--- WORK TASK ---
After the line containing "Question: What happens?", write nothing more; before it, reproduce every line of the material below exactly, starting with the first.

--- MATERIAL SUPPLIED ---
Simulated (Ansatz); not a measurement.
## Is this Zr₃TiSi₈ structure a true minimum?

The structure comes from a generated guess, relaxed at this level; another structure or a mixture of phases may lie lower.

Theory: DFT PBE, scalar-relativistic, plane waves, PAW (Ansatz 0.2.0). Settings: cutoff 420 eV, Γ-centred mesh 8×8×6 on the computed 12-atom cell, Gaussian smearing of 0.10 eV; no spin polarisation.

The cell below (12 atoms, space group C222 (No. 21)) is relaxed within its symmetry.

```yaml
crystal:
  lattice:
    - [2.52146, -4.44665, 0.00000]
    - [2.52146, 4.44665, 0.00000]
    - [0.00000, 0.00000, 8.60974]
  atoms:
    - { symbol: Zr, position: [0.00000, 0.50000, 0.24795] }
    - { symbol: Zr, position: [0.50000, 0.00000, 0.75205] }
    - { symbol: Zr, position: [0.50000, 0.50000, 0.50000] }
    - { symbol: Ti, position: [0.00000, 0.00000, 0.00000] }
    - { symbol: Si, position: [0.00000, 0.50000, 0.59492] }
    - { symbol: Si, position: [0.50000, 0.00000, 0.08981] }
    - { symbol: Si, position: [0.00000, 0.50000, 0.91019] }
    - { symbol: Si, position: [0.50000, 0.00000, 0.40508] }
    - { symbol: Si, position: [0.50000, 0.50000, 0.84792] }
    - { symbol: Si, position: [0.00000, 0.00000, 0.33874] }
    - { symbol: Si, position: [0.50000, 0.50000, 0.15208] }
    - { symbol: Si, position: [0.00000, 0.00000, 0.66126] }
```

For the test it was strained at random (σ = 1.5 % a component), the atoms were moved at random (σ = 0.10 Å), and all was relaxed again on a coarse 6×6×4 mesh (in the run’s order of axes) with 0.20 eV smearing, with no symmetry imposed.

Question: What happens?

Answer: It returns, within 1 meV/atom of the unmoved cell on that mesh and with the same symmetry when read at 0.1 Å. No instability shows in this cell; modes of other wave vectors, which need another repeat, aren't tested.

--- EXERCISE ANSWER ---
Simulated (Ansatz); not a measurement.
## Is this Zr₃TiSi₈ structure a true minimum?

The structure comes from a generated guess, relaxed at this level; another structure or a mixture of phases may lie lower.

Theory: DFT PBE, scalar-relativistic, plane waves, PAW (Ansatz 0.2.0). Settings: cutoff 420 eV, Γ-centred mesh 8×8×6 on the computed 12-atom cell, Gaussian smearing of 0.10 eV; no spin polarisation.

The cell below (12 atoms, space group C222 (No. 21)) is relaxed within its symmetry.

```yaml
crystal:
  lattice:
    - [2.52146, -4.44665, 0.00000]
    - [2.52146, 4.44665, 0.00000]
    - [0.00000, 0.00000, 8.60974]
  atoms:
    - { symbol: Zr, position: [0.00000, 0.50000, 0.24795] }
    - { symbol: Zr, position: [0.50000, 0.00000, 0.75205] }
    - { symbol: Zr, position: [0.50000, 0.50000, 0.50000] }
    - { symbol: Ti, position: [0.00000, 0.00000, 0.00000] }
    - { symbol: Si, position: [0.00000, 0.50000, 0.59492] }
    - { symbol: Si, position: [0.50000, 0.00000, 0.08981] }
    - { symbol: Si, position: [0.00000, 0.50000, 0.91019] }
    - { symbol: Si, position: [0.50000, 0.00000, 0.40508] }
    - { symbol: Si, position: [0.50000, 0.50000, 0.84792] }
    - { symbol: Si, position: [0.00000, 0.00000, 0.33874] }
    - { symbol: Si, position: [0.50000, 0.50000, 0.15208] }
    - { symbol: Si, position: [0.00000, 0.00000, 0.66126] }
```

For the test it was strained at random (σ = 1.5 % a component), the atoms were moved at random (σ = 0.10 Å), and all was relaxed again on a coarse 6×6×4 mesh (in the run’s order of axes) with 0.20 eV smearing, with no symmetry imposed.

Question: What happens?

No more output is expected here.